• Required action
Consider the listing below. Extract exactly the lines from the line containing "The numbers come" to the line containing "Problem. Complete the blanks.", both included.

• Raw data
• • •

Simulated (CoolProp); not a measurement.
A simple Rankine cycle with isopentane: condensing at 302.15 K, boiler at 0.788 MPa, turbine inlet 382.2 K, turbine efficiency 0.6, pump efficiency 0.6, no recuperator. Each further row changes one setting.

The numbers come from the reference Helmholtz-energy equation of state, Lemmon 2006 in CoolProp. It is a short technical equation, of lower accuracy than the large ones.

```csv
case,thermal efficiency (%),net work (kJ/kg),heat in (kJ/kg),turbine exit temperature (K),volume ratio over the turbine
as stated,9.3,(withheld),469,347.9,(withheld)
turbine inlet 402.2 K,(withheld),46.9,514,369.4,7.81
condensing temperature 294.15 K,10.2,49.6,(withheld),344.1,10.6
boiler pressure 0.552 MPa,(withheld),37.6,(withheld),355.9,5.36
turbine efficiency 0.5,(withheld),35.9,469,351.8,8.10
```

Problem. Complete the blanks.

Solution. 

• • •

• Exercise solution
The numbers come from the reference Helmholtz-energy equation of state, Lemmon 2006 in CoolProp. It is a short technical equation, of lower accuracy than the large ones.

```csv
case,thermal efficiency (%),net work (kJ/kg),heat in (kJ/kg),turbine exit temperature (K),volume ratio over the turbine
as stated,9.3,(withheld),469,347.9,(withheld)
turbine inlet 402.2 K,(withheld),46.9,514,369.4,7.81
condensing temperature 294.15 K,10.2,49.6,(withheld),344.1,10.6
boiler pressure 0.552 MPa,(withheld),37.6,(withheld),355.9,5.36
turbine efficiency 0.5,(withheld),35.9,469,351.8,8.10
```

Problem. Complete the blanks.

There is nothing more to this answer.